* [Work request]
All lines before the one containing "The image is", plus that line itself, are to be printed exactly as they appear below.

* [Given records]
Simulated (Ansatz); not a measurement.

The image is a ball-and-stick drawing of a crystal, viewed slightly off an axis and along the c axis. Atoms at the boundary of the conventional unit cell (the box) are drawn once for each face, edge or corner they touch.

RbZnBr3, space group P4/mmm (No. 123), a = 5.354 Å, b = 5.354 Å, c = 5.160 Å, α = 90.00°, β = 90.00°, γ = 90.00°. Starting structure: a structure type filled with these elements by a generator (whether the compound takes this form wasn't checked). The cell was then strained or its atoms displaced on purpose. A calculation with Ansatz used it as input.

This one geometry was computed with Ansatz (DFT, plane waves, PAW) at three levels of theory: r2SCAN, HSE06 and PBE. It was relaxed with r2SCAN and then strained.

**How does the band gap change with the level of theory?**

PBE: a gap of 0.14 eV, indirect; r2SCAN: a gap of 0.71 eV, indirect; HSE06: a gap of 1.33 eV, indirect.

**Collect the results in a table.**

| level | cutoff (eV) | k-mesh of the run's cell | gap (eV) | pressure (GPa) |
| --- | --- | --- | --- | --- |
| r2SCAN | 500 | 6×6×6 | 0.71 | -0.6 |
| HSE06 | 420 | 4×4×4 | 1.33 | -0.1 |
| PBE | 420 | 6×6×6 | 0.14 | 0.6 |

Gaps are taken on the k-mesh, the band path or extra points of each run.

* [Worked solution]
Simulated (Ansatz); not a measurement.

The image is a ball-and-stick drawing of a crystal, viewed slightly off an axis and along the c axis. Atoms at the boundary of the conventional unit cell (the box) are drawn once for each face, edge or corner they touch.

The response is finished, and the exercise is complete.